Task item =
The records below should be printed once more, exactly as they appear.

● ● ● ●

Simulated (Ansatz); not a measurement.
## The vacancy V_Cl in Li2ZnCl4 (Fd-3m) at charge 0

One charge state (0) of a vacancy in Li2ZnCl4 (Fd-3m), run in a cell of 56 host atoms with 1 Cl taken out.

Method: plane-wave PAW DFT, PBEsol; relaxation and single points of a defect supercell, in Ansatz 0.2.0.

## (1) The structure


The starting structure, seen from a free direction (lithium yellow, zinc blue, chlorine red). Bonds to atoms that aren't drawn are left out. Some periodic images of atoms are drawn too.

● ● ● ●

Written answer =
Simulated (Ansatz); not a measurement.
## The vacancy V_Cl in Li2ZnCl4 (Fd-3m) at charge 0

One charge state (0) of a vacancy in Li2ZnCl4 (Fd-3m), run in a cell of 56 host atoms with 1 Cl taken out.

Method: plane-wave PAW DFT, PBEsol; relaxation and single points of a defect supercell, in Ansatz 0.2.0.

## (1) The structure


The starting structure, seen from a free direction (lithium yellow, zinc blue, chlorine red). Bonds to atoms that aren't drawn are left out. Some periodic images of atoms are drawn too.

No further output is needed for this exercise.